*Task item:* Reproduce every entry exactly as written.

* * * * * * *

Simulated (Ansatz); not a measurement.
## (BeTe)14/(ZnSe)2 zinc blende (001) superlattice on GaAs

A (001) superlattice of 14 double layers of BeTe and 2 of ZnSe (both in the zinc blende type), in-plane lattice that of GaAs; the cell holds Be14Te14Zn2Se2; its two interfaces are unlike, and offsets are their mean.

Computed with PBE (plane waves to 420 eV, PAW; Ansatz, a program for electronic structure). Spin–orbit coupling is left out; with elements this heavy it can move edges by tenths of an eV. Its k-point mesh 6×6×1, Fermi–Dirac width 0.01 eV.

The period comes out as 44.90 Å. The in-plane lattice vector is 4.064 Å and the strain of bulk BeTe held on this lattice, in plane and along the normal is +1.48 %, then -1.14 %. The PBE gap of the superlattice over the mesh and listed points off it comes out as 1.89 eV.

* * * * * * *

*Task output:*
Simulated (Ansatz); not a measurement.
## (BeTe)14/(ZnSe)2 zinc blende (001) superlattice on GaAs

A (001) superlattice of 14 double layers of BeTe and 2 of ZnSe (both in the zinc blende type), in-plane lattice that of GaAs; the cell holds Be14Te14Zn2Se2; its two interfaces are unlike, and offsets are their mean.

Computed with PBE (plane waves to 420 eV, PAW; Ansatz, a program for electronic structure). Spin–orbit coupling is left out; with elements this heavy it can move edges by tenths of an eV. Its k-point mesh 6×6×1, Fermi–Dirac width 0.01 eV.

The period comes out as 44.90 Å. The in-plane lattice vector is 4.064 Å and the strain of bulk BeTe held on this lattice, in plane and along the normal is +1.48 %, then -1.14 %. The PBE gap of the superlattice over the mesh and listed points off it comes out as 1.89 eV.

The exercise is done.